*Work order*: Word for word, the records below are to be set down again.

*Supplied information*:
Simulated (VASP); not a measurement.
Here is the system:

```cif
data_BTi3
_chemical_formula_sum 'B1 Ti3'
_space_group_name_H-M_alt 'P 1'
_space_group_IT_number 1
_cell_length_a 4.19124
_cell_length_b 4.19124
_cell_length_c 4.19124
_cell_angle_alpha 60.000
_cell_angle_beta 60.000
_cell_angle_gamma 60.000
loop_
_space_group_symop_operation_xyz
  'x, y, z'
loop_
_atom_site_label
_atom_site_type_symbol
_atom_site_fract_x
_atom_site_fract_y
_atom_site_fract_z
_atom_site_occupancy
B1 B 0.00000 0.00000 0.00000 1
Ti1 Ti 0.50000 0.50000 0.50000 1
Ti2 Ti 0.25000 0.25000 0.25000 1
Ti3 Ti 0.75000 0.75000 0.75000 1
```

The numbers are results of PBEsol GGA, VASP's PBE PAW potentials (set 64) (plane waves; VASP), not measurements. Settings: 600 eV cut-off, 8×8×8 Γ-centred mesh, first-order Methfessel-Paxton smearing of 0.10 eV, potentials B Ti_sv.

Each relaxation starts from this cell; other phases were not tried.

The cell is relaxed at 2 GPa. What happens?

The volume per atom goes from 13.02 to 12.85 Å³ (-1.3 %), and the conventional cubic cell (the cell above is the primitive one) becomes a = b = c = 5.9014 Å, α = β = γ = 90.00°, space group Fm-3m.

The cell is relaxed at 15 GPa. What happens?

*Exercise solution*:
Simulated (VASP); not a measurement.
Here is the system:

```cif
data_BTi3
_chemical_formula_sum 'B1 Ti3'
_space_group_name_H-M_alt 'P 1'
_space_group_IT_number 1
_cell_length_a 4.19124
_cell_length_b 4.19124
_cell_length_c 4.19124
_cell_angle_alpha 60.000
_cell_angle_beta 60.000
_cell_angle_gamma 60.000
loop_
_space_group_symop_operation_xyz
  'x, y, z'
loop_
_atom_site_label
_atom_site_type_symbol
_atom_site_fract_x
_atom_site_fract_y
_atom_site_fract_z
_atom_site_occupancy
B1 B 0.00000 0.00000 0.00000 1
Ti1 Ti 0.50000 0.50000 0.50000 1
Ti2 Ti 0.25000 0.25000 0.25000 1
Ti3 Ti 0.75000 0.75000 0.75000 1
```

The numbers are results of PBEsol GGA, VASP's PBE PAW potentials (set 64) (plane waves; VASP), not measurements. Settings: 600 eV cut-off, 8×8×8 Γ-centred mesh, first-order Methfessel-Paxton smearing of 0.10 eV, potentials B Ti_sv.

Each relaxation starts from this cell; other phases were not tried.

The cell is relaxed at 2 GPa. What happens?

The volume per atom goes from 13.02 to 12.85 Å³ (-1.3 %), and the conventional cubic cell (the cell above is the primitive one) becomes a = b = c = 5.9014 Å, α = β = γ = 90.00°, space group Fm-3m.

The cell is relaxed at 15 GPa. What happens?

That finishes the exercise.